##########
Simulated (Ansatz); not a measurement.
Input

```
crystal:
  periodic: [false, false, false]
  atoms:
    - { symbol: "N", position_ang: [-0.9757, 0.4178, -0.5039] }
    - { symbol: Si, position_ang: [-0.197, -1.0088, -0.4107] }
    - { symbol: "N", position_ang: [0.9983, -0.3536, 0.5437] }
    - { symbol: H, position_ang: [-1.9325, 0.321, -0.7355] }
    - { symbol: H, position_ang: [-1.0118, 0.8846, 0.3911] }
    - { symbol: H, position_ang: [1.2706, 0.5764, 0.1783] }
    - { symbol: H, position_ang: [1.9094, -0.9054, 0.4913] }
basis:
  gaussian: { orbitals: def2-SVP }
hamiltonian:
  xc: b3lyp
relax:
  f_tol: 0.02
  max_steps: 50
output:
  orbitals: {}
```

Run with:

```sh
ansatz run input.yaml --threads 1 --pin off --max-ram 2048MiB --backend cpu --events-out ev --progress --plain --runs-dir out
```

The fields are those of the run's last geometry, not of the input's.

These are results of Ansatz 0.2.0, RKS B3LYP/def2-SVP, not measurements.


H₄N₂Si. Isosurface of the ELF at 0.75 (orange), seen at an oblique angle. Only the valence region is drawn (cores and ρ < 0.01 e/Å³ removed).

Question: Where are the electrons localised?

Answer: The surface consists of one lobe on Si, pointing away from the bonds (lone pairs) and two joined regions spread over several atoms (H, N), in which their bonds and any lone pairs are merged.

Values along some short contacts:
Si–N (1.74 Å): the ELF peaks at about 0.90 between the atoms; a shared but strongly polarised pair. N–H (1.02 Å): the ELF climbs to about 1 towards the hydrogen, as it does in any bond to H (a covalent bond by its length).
##########

- [Brief] Would you please transcribe the records above in full and exactly?

- [Response box]
Simulated (Ansatz); not a measurement.
Input

```
crystal:
  periodic: [false, false, false]
  atoms:
    - { symbol: "N", position_ang: [-0.9757, 0.4178, -0.5039] }
    - { symbol: Si, position_ang: [-0.197, -1.0088, -0.4107] }
    - { symbol: "N", position_ang: [0.9983, -0.3536, 0.5437] }
    - { symbol: H, position_ang: [-1.9325, 0.321, -0.7355] }
    - { symbol: H, position_ang: [-1.0118, 0.8846, 0.3911] }
    - { symbol: H, position_ang: [1.2706, 0.5764, 0.1783] }
    - { symbol: H, position_ang: [1.9094, -0.9054, 0.4913] }
basis:
  gaussian: { orbitals: def2-SVP }
hamiltonian:
  xc: b3lyp
relax:
  f_tol: 0.02
  max_steps: 50
output:
  orbitals: {}
```

Run with:

```sh
ansatz run input.yaml --threads 1 --pin off --max-ram 2048MiB --backend cpu --events-out ev --progress --plain --runs-dir out
```

The fields are those of the run's last geometry, not of the input's.

These are results of Ansatz 0.2.0, RKS B3LYP/def2-SVP, not measurements.


H₄N₂Si. Isosurface of the ELF at 0.75 (orange), seen at an oblique angle. Only the valence region is drawn (cores and ρ < 0.01 e/Å³ removed).

Question: Where are the electrons localised?

Answer: The surface consists of one lobe on Si, pointing away from the bonds (lone pairs) and two joined regions spread over several atoms (H, N), in which their bonds and any lone pairs are merged.

Values along some short contacts:
Si–N (1.74 Å): the ELF peaks at about 0.90 between the atoms; a shared but strongly polarised pair. N–H (1.02 Å): the ELF climbs to about 1 towards the hydrogen, as it does in any bond to H (a covalent bond by its length).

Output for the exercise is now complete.